Task item >> Your task is to write out exactly the lines of the listing below, from the first down to the line that holds "Two geometries of".

⁂

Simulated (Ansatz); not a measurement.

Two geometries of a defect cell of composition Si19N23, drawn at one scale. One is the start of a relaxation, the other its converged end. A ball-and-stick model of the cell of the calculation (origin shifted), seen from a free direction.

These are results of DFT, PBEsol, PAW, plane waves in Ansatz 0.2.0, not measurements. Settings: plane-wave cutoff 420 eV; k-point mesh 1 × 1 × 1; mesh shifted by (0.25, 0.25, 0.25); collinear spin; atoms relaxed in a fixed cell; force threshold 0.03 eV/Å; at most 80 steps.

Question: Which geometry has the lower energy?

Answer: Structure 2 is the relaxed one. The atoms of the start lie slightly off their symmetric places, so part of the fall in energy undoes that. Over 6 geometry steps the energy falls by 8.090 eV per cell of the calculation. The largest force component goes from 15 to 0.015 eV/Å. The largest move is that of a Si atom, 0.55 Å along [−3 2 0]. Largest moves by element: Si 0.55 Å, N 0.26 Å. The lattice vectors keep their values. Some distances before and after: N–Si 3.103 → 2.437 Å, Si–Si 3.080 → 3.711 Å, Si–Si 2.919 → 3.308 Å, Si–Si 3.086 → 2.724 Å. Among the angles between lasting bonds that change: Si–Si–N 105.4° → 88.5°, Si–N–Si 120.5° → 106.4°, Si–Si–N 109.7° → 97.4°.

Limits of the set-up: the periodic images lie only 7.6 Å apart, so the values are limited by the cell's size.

⁂

Exercise answer >>
Simulated (Ansatz); not a measurement.

Two geometries of a defect cell of composition Si19N23, drawn at one scale. One is the start of a relaxation, the other its converged end. A ball-and-stick model of the cell of the calculation (origin shifted), seen from a free direction.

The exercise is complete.